Source data:
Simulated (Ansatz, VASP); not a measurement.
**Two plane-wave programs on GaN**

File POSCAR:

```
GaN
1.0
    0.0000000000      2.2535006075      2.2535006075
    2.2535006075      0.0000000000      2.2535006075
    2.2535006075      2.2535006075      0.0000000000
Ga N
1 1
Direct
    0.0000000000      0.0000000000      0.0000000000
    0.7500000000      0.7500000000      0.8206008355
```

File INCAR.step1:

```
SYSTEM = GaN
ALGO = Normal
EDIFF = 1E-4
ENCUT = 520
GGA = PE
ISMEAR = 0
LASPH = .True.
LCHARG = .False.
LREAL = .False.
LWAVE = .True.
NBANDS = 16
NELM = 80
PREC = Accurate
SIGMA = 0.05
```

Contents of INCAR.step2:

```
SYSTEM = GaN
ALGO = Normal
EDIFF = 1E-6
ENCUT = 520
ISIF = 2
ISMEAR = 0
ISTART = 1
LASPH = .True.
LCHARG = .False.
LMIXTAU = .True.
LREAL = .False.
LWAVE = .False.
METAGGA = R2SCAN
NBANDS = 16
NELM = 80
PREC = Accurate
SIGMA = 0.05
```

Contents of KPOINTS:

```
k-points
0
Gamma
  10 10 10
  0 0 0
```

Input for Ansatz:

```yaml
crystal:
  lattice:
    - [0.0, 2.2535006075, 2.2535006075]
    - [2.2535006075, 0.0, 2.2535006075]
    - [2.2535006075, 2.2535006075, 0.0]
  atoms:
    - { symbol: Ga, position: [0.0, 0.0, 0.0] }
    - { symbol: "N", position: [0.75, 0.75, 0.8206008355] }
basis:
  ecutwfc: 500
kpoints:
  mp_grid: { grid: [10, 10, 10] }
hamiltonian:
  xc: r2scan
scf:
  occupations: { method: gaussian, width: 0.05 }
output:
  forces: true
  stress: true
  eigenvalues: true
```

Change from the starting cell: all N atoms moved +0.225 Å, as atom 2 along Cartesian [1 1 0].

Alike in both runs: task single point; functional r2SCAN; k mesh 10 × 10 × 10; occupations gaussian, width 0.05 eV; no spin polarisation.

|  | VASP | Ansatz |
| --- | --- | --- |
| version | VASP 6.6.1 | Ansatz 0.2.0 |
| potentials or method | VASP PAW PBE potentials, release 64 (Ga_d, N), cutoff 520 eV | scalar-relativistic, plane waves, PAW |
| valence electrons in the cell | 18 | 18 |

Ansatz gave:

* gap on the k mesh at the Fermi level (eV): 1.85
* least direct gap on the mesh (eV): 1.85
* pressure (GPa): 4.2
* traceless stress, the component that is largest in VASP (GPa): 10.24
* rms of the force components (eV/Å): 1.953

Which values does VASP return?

Exercise:
Exactly those lines that run from the start of the listing to the line containing "Ansatz 0.2.0 |" should be output, and no others.

Your solution:
Simulated (Ansatz, VASP); not a measurement.
**Two plane-wave programs on GaN**

File POSCAR:

```
GaN
1.0
    0.0000000000      2.2535006075      2.2535006075
    2.2535006075      0.0000000000      2.2535006075
    2.2535006075      2.2535006075      0.0000000000
Ga N
1 1
Direct
    0.0000000000      0.0000000000      0.0000000000
    0.7500000000      0.7500000000      0.8206008355
```

File INCAR.step1:

```
SYSTEM = GaN
ALGO = Normal
EDIFF = 1E-4
ENCUT = 520
GGA = PE
ISMEAR = 0
LASPH = .True.
LCHARG = .False.
LREAL = .False.
LWAVE = .True.
NBANDS = 16
NELM = 80
PREC = Accurate
SIGMA = 0.05
```

Contents of INCAR.step2:

```
SYSTEM = GaN
ALGO = Normal
EDIFF = 1E-6
ENCUT = 520
ISIF = 2
ISMEAR = 0
ISTART = 1
LASPH = .True.
LCHARG = .False.
LMIXTAU = .True.
LREAL = .False.
LWAVE = .False.
METAGGA = R2SCAN
NBANDS = 16
NELM = 80
PREC = Accurate
SIGMA = 0.05
```

Contents of KPOINTS:

```
k-points
0
Gamma
  10 10 10
  0 0 0
```

Input for Ansatz:

```yaml
crystal:
  lattice:
    - [0.0, 2.2535006075, 2.2535006075]
    - [2.2535006075, 0.0, 2.2535006075]
    - [2.2535006075, 2.2535006075, 0.0]
  atoms:
    - { symbol: Ga, position: [0.0, 0.0, 0.0] }
    - { symbol: "N", position: [0.75, 0.75, 0.8206008355] }
basis:
  ecutwfc: 500
kpoints:
  mp_grid: { grid: [10, 10, 10] }
hamiltonian:
  xc: r2scan
scf:
  occupations: { method: gaussian, width: 0.05 }
output:
  forces: true
  stress: true
  eigenvalues: true
```

Change from the starting cell: all N atoms moved +0.225 Å, as atom 2 along Cartesian [1 1 0].

Alike in both runs: task single point; functional r2SCAN; k mesh 10 × 10 × 10; occupations gaussian, width 0.05 eV; no spin polarisation.

|  | VASP | Ansatz |
| --- | --- | --- |
| version | VASP 6.6.1 | Ansatz 0.2.0 |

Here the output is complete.